Each entry should be written out once more, exactly as given below.

####
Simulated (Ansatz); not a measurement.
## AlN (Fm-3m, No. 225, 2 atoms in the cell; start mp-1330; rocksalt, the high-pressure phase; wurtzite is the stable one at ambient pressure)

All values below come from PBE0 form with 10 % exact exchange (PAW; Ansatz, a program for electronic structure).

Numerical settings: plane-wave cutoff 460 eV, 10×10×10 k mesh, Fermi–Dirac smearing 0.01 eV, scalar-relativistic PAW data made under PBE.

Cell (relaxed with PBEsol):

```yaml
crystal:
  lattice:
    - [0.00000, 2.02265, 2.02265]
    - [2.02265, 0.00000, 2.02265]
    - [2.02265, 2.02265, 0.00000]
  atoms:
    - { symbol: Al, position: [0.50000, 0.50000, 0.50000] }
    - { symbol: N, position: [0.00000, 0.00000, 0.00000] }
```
####

*Task output*
Simulated (Ansatz); not a measurement.
## AlN (Fm-3m, No. 225, 2 atoms in the cell; start mp-1330; rocksalt, the high-pressure phase; wurtzite is the stable one at ambient pressure)

All values below come from PBE0 form with 10 % exact exchange (PAW; Ansatz, a program for electronic structure).

Numerical settings: plane-wave cutoff 460 eV, 10×10×10 k mesh, Fermi–Dirac smearing 0.01 eV, scalar-relativistic PAW data made under PBE.

Cell (relaxed with PBEsol):

```yaml
crystal:
  lattice:
    - [0.00000, 2.02265, 2.02265]
    - [2.02265, 0.00000, 2.02265]
    - [2.02265, 2.02265, 0.00000]
  atoms:
    - { symbol: Al, position: [0.50000, 0.50000, 0.50000] }
    - { symbol: N, position: [0.00000, 0.00000, 0.00000] }
```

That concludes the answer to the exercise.